WORK TASK – Please write out the complete listing that follows, exactly as it reads.

(STORED DATA)

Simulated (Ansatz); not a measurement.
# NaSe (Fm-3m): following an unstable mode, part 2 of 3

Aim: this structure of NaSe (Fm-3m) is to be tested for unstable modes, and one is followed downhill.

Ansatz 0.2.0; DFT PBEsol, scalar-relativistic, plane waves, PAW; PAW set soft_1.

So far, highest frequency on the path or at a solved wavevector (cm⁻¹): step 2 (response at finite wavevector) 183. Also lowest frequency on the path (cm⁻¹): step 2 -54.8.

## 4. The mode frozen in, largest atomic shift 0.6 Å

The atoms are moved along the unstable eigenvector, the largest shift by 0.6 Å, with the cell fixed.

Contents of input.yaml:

(End STORED DATA)

EXERCISE RESPONSE –
Simulated (Ansatz); not a measurement.
# NaSe (Fm-3m): following an unstable mode, part 2 of 3

Aim: this structure of NaSe (Fm-3m) is to be tested for unstable modes, and one is followed downhill.

Ansatz 0.2.0; DFT PBEsol, scalar-relativistic, plane waves, PAW; PAW set soft_1.

So far, highest frequency on the path or at a solved wavevector (cm⁻¹): step 2 (response at finite wavevector) 183. Also lowest frequency on the path (cm⁻¹): step 2 -54.8.

## 4. The mode frozen in, largest atomic shift 0.6 Å

The atoms are moved along the unstable eigenvector, the largest shift by 0.6 Å, with the cell fixed.

Contents of input.yaml:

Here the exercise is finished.